**Data extract**
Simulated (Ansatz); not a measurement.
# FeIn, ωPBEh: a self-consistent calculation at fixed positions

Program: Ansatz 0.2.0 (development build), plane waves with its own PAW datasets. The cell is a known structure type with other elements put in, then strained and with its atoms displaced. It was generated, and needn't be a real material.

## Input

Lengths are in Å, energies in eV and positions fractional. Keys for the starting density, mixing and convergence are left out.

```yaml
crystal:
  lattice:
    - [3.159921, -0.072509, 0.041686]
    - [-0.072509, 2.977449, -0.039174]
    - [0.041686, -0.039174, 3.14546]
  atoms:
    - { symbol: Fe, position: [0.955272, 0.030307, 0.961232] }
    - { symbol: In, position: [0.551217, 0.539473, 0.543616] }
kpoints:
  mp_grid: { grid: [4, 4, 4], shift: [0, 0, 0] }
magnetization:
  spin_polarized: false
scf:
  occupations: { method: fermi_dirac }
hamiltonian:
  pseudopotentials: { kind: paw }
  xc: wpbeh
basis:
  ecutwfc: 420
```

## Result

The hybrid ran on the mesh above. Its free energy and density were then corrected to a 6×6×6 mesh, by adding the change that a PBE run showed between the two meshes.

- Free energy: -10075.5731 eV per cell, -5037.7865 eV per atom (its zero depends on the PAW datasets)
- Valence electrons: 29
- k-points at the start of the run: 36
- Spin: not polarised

**Brief**
I'd like an exact copy of the lines above, from the very first one through the line that contains "# FeIn, ωPBEh: a", with nothing else added.

**Response area**
Simulated (Ansatz); not a measurement.
# FeIn, ωPBEh: a self-consistent calculation at fixed positions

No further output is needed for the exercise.